§ **Work item**: Your task is to write out exactly the lines of the listing below, from the first down to the line that holds "The values span".

§ **Dataset**:
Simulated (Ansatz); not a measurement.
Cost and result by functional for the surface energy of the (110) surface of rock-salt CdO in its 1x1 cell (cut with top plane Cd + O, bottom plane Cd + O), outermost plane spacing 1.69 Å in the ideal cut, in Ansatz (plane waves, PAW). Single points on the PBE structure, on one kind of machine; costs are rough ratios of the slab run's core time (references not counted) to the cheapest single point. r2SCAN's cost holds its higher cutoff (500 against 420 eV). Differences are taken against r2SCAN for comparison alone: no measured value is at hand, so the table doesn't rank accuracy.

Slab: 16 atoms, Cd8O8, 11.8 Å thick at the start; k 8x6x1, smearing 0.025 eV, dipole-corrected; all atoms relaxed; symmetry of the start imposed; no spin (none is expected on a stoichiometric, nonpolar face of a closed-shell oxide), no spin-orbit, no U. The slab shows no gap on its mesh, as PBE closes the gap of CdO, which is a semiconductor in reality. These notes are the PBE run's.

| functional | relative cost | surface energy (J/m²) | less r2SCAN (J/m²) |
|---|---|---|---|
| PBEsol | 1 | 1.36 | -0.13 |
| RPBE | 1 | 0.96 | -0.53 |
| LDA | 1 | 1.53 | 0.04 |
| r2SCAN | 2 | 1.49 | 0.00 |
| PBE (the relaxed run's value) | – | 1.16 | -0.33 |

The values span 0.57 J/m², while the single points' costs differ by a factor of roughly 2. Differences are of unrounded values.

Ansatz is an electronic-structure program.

§ **Response**:
Simulated (Ansatz); not a measurement.
Cost and result by functional for the surface energy of the (110) surface of rock-salt CdO in its 1x1 cell (cut with top plane Cd + O, bottom plane Cd + O), outermost plane spacing 1.69 Å in the ideal cut, in Ansatz (plane waves, PAW). Single points on the PBE structure, on one kind of machine; costs are rough ratios of the slab run's core time (references not counted) to the cheapest single point. r2SCAN's cost holds its higher cutoff (500 against 420 eV). Differences are taken against r2SCAN for comparison alone: no measured value is at hand, so the table doesn't rank accuracy.

Slab: 16 atoms, Cd8O8, 11.8 Å thick at the start; k 8x6x1, smearing 0.025 eV, dipole-corrected; all atoms relaxed; symmetry of the start imposed; no spin (none is expected on a stoichiometric, nonpolar face of a closed-shell oxide), no spin-orbit, no U. The slab shows no gap on its mesh, as PBE closes the gap of CdO, which is a semiconductor in reality. These notes are the PBE run's.

| functional | relative cost | surface energy (J/m²) | less r2SCAN (J/m²) |
|---|---|---|---|
| PBEsol | 1 | 1.36 | -0.13 |
| RPBE | 1 | 0.96 | -0.53 |
| LDA | 1 | 1.53 | 0.04 |
| r2SCAN | 2 | 1.49 | 0.00 |
| PBE (the relaxed run's value) | – | 1.16 | -0.33 |

The values span 0.57 J/m², while the single points' costs differ by a factor of roughly 2. Differences are of unrounded values.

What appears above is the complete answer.